Work task
For each record here, output an exact copy.

Entries shown
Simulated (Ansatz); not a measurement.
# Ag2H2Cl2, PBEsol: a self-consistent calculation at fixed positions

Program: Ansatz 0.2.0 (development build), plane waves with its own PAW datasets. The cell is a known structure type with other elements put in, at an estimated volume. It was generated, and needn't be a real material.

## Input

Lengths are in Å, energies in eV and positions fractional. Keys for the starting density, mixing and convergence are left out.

Exercise response
Simulated (Ansatz); not a measurement.
# Ag2H2Cl2, PBEsol: a self-consistent calculation at fixed positions

Program: Ansatz 0.2.0 (development build), plane waves with its own PAW datasets. The cell is a known structure type with other elements put in, at an estimated volume. It was generated, and needn't be a real material.

## Input

Lengths are in Å, energies in eV and positions fractional. Keys for the starting density, mixing and convergence are left out.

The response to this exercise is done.